Requirement: Nothing outside the stretch is wanted. Repeat exactly the lines of the listing below from the one that contains "-0.30 | 1.28 |" through the one that contains "-10.5 | -3.25 |", both ends included.

Given records:

▶

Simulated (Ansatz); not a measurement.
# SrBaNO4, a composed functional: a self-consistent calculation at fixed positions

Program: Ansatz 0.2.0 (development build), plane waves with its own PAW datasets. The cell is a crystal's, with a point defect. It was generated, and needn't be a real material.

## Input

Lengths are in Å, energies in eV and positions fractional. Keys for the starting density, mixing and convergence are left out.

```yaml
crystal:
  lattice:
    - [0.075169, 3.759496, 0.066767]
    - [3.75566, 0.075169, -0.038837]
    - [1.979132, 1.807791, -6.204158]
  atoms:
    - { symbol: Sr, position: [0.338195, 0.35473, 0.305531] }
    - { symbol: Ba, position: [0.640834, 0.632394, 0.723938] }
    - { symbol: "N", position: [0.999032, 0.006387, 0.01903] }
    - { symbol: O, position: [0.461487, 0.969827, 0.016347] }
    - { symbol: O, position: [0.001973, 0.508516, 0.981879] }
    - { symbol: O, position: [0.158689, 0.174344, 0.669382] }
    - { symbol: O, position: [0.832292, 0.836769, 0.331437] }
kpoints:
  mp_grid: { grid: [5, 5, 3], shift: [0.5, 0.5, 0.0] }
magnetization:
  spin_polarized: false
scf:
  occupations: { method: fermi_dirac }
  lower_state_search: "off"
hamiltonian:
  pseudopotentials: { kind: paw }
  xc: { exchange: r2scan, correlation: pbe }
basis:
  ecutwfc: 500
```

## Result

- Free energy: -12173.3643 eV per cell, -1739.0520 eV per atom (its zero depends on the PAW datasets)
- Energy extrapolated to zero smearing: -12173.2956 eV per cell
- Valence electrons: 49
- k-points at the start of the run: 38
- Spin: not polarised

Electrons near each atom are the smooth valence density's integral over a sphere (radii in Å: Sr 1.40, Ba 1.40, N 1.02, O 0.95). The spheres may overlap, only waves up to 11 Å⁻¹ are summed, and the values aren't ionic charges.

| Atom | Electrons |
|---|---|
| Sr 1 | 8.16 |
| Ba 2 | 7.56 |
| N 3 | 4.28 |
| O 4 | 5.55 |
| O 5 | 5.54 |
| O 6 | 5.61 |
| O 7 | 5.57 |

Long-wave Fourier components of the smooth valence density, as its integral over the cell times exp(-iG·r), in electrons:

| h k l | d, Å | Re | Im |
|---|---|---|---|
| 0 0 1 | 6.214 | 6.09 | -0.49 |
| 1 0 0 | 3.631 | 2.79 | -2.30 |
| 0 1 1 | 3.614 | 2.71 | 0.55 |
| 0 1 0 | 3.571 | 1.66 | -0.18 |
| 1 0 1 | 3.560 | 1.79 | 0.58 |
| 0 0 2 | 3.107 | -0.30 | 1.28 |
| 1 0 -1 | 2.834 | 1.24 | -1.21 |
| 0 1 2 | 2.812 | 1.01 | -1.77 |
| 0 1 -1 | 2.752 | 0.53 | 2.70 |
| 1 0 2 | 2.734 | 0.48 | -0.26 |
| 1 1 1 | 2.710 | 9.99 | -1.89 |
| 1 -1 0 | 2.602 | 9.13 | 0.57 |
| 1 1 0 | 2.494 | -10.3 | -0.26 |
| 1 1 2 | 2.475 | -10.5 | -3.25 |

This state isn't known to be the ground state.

◀

Expected answer:
| 0 0 2 | 3.107 | -0.30 | 1.28 |
| 1 0 -1 | 2.834 | 1.24 | -1.21 |
| 0 1 2 | 2.812 | 1.01 | -1.77 |
| 0 1 -1 | 2.752 | 0.53 | 2.70 |
| 1 0 2 | 2.734 | 0.48 | -0.26 |
| 1 1 1 | 2.710 | 9.99 | -1.89 |
| 1 -1 0 | 2.602 | 9.13 | 0.57 |
| 1 1 0 | 2.494 | -10.3 | -0.26 |
| 1 1 2 | 2.475 | -10.5 | -3.25 |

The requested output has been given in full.